[WORK TASK] Could you reproduce the lines below from the one with "waves, PAW |" through the one with "0.60 | +0.001 |"? Keep both ends and add nothing.

[INFORMATION SHOWN]

◇ ◇ ◇

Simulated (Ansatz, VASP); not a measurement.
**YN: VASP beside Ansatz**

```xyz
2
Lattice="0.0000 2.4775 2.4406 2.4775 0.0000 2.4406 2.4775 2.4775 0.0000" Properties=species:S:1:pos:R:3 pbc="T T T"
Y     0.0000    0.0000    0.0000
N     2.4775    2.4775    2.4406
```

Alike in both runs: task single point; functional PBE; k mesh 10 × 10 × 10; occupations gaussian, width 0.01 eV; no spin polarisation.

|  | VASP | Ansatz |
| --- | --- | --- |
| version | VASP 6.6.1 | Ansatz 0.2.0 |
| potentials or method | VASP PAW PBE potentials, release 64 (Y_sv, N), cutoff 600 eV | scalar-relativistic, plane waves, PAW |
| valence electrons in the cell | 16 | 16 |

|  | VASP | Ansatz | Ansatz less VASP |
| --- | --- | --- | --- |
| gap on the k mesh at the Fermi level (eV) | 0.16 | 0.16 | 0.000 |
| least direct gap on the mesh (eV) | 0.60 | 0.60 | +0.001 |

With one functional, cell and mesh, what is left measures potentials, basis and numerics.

◇ ◇ ◇

[EXERCISE SOLUTION]
| potentials or method | VASP PAW PBE potentials, release 64 (Y_sv, N), cutoff 600 eV | scalar-relativistic, plane waves, PAW |
| valence electrons in the cell | 16 | 16 |

|  | VASP | Ansatz | Ansatz less VASP |
| --- | --- | --- | --- |
| gap on the k mesh at the Fermi level (eV) | 0.16 | 0.16 | 0.000 |
| least direct gap on the mesh (eV) | 0.60 | 0.60 | +0.001 |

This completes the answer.